### WORK ORDER
Without changing a single word, restate the entries below.

### DATA
★ ★ ★ ★ ★

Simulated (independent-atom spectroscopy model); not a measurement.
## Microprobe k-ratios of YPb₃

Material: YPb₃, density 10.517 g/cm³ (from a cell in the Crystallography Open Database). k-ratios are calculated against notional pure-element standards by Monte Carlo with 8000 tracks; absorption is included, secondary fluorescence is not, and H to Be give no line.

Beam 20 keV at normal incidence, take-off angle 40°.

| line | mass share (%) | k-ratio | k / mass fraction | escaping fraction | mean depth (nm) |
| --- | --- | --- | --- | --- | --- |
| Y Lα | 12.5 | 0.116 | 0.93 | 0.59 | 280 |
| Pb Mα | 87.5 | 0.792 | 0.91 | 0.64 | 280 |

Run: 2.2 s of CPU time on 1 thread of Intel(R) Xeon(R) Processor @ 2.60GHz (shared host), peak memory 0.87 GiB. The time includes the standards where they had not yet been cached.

★ ★ ★ ★ ★

### WRITTEN RESPONSE
Simulated (independent-atom spectroscopy model); not a measurement.
## Microprobe k-ratios of YPb₃

Material: YPb₃, density 10.517 g/cm³ (from a cell in the Crystallography Open Database). k-ratios are calculated against notional pure-element standards by Monte Carlo with 8000 tracks; absorption is included, secondary fluorescence is not, and H to Be give no line.

Beam 20 keV at normal incidence, take-off angle 40°.

| line | mass share (%) | k-ratio | k / mass fraction | escaping fraction | mean depth (nm) |
| --- | --- | --- | --- | --- | --- |
| Y Lα | 12.5 | 0.116 | 0.93 | 0.59 | 280 |
| Pb Mα | 87.5 | 0.792 | 0.91 | 0.64 | 280 |

Run: 2.2 s of CPU time on 1 thread of Intel(R) Xeon(R) Processor @ 2.60GHz (shared host), peak memory 0.87 GiB. The time includes the standards where they had not yet been cached.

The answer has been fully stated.